Work item
Extract, unchanged, every line from the top of the material below through the line with "## 2. Relaxing the molecule with GFN2-xTB", and no more.

Source information
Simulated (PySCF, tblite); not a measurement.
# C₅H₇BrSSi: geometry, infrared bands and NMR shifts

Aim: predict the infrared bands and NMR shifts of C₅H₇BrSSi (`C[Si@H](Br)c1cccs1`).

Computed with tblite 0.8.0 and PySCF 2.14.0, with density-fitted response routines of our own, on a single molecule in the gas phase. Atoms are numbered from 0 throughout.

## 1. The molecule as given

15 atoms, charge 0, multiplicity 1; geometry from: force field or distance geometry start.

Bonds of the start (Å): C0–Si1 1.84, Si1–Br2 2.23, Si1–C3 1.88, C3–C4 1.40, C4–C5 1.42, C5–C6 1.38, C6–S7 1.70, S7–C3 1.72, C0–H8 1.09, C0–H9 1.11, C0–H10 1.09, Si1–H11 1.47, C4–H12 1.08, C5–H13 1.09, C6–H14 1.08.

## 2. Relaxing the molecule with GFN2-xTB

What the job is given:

Answer section
Simulated (PySCF, tblite); not a measurement.
# C₅H₇BrSSi: geometry, infrared bands and NMR shifts

Aim: predict the infrared bands and NMR shifts of C₅H₇BrSSi (`C[Si@H](Br)c1cccs1`).

Computed with tblite 0.8.0 and PySCF 2.14.0, with density-fitted response routines of our own, on a single molecule in the gas phase. Atoms are numbered from 0 throughout.

## 1. The molecule as given

15 atoms, charge 0, multiplicity 1; geometry from: force field or distance geometry start.

Bonds of the start (Å): C0–Si1 1.84, Si1–Br2 2.23, Si1–C3 1.88, C3–C4 1.40, C4–C5 1.42, C5–C6 1.38, C6–S7 1.70, S7–C3 1.72, C0–H8 1.09, C0–H9 1.11, C0–H10 1.09, Si1–H11 1.47, C4–H12 1.08, C5–H13 1.09, C6–H14 1.08.

## 2. Relaxing the molecule with GFN2-xTB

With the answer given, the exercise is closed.